- _Data for analysis_:
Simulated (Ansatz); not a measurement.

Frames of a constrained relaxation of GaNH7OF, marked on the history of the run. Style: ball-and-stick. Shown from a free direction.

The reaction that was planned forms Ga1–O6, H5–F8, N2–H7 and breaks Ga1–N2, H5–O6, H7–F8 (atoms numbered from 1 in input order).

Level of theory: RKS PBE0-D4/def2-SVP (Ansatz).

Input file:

- _Work order_: Every line of the material above should be repeated exactly.

- _Expected answer_:
Simulated (Ansatz); not a measurement.

Frames of a constrained relaxation of GaNH7OF, marked on the history of the run. Style: ball-and-stick. Shown from a free direction.

The reaction that was planned forms Ga1–O6, H5–F8, N2–H7 and breaks Ga1–N2, H5–O6, H7–F8 (atoms numbered from 1 in input order).

Level of theory: RKS PBE0-D4/def2-SVP (Ansatz).

Input file:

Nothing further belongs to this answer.